Work order:
Keep only the lines from the top of the listing through the one with "The conventional cell", and reproduce them unaltered.

%%

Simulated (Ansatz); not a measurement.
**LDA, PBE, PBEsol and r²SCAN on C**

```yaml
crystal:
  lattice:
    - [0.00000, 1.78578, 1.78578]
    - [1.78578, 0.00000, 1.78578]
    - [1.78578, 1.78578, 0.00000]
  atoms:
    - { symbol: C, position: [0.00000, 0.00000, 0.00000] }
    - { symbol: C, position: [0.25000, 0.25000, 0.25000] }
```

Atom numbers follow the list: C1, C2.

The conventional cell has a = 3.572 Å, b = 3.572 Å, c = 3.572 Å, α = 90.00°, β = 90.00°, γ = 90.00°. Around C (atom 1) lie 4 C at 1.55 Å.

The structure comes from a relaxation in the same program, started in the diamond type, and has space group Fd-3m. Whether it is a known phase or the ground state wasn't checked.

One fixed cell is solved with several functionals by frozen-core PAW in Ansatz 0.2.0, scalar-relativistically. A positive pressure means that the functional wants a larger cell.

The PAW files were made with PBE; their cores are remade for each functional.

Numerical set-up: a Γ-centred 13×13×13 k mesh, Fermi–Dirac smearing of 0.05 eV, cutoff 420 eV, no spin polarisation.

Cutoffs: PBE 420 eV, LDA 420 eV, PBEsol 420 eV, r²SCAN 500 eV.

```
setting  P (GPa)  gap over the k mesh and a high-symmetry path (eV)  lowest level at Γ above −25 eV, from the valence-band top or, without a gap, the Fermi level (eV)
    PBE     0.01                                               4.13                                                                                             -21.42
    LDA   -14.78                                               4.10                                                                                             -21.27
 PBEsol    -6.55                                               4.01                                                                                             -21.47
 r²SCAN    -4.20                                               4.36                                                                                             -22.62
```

%%

Solution:
Simulated (Ansatz); not a measurement.
**LDA, PBE, PBEsol and r²SCAN on C**

```yaml
crystal:
  lattice:
    - [0.00000, 1.78578, 1.78578]
    - [1.78578, 0.00000, 1.78578]
    - [1.78578, 1.78578, 0.00000]
  atoms:
    - { symbol: C, position: [0.00000, 0.00000, 0.00000] }
    - { symbol: C, position: [0.25000, 0.25000, 0.25000] }
```

Atom numbers follow the list: C1, C2.

The conventional cell has a = 3.572 Å, b = 3.572 Å, c = 3.572 Å, α = 90.00°, β = 90.00°, γ = 90.00°. Around C (atom 1) lie 4 C at 1.55 Å.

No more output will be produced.